» WORK INSTRUCTION
Reproduce the data exactly. Omit no record.

◇ ◇ ◇ ◇ ◇

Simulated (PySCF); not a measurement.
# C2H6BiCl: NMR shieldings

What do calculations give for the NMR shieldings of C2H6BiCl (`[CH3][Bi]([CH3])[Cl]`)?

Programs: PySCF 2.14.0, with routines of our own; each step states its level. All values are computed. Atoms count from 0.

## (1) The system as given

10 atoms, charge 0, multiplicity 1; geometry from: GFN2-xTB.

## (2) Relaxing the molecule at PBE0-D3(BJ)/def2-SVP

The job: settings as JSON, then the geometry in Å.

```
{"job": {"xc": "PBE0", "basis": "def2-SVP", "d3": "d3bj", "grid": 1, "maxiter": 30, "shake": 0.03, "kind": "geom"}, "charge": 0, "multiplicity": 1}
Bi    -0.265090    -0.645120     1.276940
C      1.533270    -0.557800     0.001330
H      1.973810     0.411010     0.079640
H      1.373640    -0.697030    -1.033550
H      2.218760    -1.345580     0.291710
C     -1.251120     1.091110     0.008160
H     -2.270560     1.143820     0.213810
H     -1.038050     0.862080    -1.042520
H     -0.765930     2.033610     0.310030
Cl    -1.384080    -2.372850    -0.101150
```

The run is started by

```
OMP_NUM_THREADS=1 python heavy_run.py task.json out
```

◇ ◇ ◇ ◇ ◇

» ANSWER BOX
Simulated (PySCF); not a measurement.
# C2H6BiCl: NMR shieldings

What do calculations give for the NMR shieldings of C2H6BiCl (`[CH3][Bi]([CH3])[Cl]`)?

Programs: PySCF 2.14.0, with routines of our own; each step states its level. All values are computed. Atoms count from 0.

## (1) The system as given

10 atoms, charge 0, multiplicity 1; geometry from: GFN2-xTB.

## (2) Relaxing the molecule at PBE0-D3(BJ)/def2-SVP

The job: settings as JSON, then the geometry in Å.

```
{"job": {"xc": "PBE0", "basis": "def2-SVP", "d3": "d3bj", "grid": 1, "maxiter": 30, "shake": 0.03, "kind": "geom"}, "charge": 0, "multiplicity": 1}
Bi    -0.265090    -0.645120     1.276940
C      1.533270    -0.557800     0.001330
H      1.973810     0.411010     0.079640
H      1.373640    -0.697030    -1.033550
H      2.218760    -1.345580     0.291710
C     -1.251120     1.091110     0.008160
H     -2.270560     1.143820     0.213810
H     -1.038050     0.862080    -1.042520
H     -0.765930     2.033610     0.310030
Cl    -1.384080    -2.372850    -0.101150
```

The run is started by

```
OMP_NUM_THREADS=1 python heavy_run.py task.json out
```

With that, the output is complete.